[Activity] Give back exactly the first lines of the entries below, through the line with "VASP's potentials were".

+ + + + + + +

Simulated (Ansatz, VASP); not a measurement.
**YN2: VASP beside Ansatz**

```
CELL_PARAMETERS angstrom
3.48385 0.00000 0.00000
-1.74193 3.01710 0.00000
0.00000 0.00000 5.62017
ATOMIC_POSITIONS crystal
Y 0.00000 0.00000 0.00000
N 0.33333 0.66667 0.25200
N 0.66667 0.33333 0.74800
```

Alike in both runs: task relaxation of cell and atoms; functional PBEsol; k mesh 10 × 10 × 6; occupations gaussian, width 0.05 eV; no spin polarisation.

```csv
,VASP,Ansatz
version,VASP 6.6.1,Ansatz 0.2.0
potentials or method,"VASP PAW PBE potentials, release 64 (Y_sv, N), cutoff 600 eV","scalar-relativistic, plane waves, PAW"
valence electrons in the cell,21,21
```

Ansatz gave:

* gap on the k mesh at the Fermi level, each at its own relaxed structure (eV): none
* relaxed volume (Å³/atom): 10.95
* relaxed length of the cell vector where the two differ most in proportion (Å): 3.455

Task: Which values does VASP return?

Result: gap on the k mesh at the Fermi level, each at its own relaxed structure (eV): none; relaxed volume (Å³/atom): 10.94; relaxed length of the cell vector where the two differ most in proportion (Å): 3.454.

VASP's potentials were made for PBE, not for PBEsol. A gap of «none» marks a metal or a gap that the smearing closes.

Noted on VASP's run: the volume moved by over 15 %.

+ + + + + + +

[Task result]
Simulated (Ansatz, VASP); not a measurement.
**YN2: VASP beside Ansatz**

```
CELL_PARAMETERS angstrom
3.48385 0.00000 0.00000
-1.74193 3.01710 0.00000
0.00000 0.00000 5.62017
ATOMIC_POSITIONS crystal
Y 0.00000 0.00000 0.00000
N 0.33333 0.66667 0.25200
N 0.66667 0.33333 0.74800
```

Alike in both runs: task relaxation of cell and atoms; functional PBEsol; k mesh 10 × 10 × 6; occupations gaussian, width 0.05 eV; no spin polarisation.

```csv
,VASP,Ansatz
version,VASP 6.6.1,Ansatz 0.2.0
potentials or method,"VASP PAW PBE potentials, release 64 (Y_sv, N), cutoff 600 eV","scalar-relativistic, plane waves, PAW"
valence electrons in the cell,21,21
```

Ansatz gave:

* gap on the k mesh at the Fermi level, each at its own relaxed structure (eV): none
* relaxed volume (Å³/atom): 10.95
* relaxed length of the cell vector where the two differ most in proportion (Å): 3.455

Task: Which values does VASP return?

Result: gap on the k mesh at the Fermi level, each at its own relaxed structure (eV): none; relaxed volume (Å³/atom): 10.94; relaxed length of the cell vector where the two differ most in proportion (Å): 3.454.

VASP's potentials were made for PBE, not for PBEsol. A gap of «none» marks a metal or a gap that the smearing closes.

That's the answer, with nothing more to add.